== PROVIDED DATA ==

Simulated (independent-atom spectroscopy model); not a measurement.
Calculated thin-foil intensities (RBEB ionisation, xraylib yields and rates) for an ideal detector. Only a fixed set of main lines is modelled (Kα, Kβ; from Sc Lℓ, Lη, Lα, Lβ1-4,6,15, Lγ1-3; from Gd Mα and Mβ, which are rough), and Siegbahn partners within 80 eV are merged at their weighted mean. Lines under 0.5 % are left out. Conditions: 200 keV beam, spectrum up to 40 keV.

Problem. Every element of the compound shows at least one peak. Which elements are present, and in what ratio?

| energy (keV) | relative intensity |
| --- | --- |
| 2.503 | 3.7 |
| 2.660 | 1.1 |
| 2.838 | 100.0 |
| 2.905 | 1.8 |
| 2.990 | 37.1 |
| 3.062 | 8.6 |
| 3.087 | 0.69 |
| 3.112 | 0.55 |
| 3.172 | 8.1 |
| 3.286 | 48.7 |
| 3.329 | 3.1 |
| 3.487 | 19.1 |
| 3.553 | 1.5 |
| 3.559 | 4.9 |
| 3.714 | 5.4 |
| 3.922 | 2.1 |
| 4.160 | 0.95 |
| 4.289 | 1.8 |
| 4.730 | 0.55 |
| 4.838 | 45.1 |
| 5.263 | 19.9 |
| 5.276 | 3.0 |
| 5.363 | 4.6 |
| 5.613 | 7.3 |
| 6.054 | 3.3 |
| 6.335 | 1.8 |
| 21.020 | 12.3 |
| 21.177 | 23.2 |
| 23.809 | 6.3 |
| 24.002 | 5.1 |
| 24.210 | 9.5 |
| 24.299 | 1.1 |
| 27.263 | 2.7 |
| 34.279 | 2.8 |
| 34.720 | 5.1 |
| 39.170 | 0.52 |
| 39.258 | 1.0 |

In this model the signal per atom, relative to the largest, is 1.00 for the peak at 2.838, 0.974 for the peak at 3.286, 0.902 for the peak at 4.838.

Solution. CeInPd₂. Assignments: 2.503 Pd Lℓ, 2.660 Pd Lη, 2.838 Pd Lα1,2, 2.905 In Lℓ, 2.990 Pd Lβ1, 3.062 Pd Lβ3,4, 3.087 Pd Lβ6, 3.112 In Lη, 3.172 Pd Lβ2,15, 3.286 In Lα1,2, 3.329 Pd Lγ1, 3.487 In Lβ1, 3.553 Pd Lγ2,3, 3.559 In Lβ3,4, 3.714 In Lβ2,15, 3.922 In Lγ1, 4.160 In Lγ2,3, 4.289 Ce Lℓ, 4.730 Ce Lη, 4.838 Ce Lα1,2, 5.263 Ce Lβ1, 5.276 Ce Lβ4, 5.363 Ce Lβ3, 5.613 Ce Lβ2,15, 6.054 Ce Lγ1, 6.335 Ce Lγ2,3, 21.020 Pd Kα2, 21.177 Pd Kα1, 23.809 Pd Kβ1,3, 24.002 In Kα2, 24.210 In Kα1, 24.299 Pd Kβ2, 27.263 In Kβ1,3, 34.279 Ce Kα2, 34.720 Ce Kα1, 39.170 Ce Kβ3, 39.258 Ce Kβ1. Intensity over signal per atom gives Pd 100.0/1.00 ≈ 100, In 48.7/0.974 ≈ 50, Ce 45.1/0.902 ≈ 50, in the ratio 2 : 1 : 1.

===

▶ [REQUIRED ACTION]
Using only the listing above, restate exactly the lines from the line containing "4.838 | 45.1 |" through the line containing "39.170 | 0.52 |", both included.

▶ [YOUR RESPONSE]
| 4.838 | 45.1 |
| 5.263 | 19.9 |
| 5.276 | 3.0 |
| 5.363 | 4.6 |
| 5.613 | 7.3 |
| 6.054 | 3.3 |
| 6.335 | 1.8 |
| 21.020 | 12.3 |
| 21.177 | 23.2 |
| 23.809 | 6.3 |
| 24.002 | 5.1 |
| 24.210 | 9.5 |
| 24.299 | 1.1 |
| 27.263 | 2.7 |
| 34.279 | 2.8 |
| 34.720 | 5.1 |
| 39.170 | 0.52 |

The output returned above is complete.